▶ **Work item**
The listing below must be copied exactly and in full.

▶ **Supplied material**
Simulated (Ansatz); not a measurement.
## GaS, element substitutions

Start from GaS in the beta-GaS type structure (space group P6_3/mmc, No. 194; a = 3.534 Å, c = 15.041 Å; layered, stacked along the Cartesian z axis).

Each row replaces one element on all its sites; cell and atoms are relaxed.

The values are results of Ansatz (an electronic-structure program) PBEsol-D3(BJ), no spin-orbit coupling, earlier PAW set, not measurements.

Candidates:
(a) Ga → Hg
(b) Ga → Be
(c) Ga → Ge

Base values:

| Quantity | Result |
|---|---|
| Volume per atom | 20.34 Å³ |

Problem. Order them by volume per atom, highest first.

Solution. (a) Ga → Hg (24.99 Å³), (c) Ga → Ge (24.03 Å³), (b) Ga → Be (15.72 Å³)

▶ **Exercise output**
Simulated (Ansatz); not a measurement.
## GaS, element substitutions

Start from GaS in the beta-GaS type structure (space group P6_3/mmc, No. 194; a = 3.534 Å, c = 15.041 Å; layered, stacked along the Cartesian z axis).

Each row replaces one element on all its sites; cell and atoms are relaxed.

The values are results of Ansatz (an electronic-structure program) PBEsol-D3(BJ), no spin-orbit coupling, earlier PAW set, not measurements.

Candidates:
(a) Ga → Hg
(b) Ga → Be
(c) Ga → Ge

Base values:

| Quantity | Result |
|---|---|
| Volume per atom | 20.34 Å³ |

Problem. Order them by volume per atom, highest first.

Solution. (a) Ga → Hg (24.99 Å³), (c) Ga → Ge (24.03 Å³), (b) Ga → Be (15.72 Å³)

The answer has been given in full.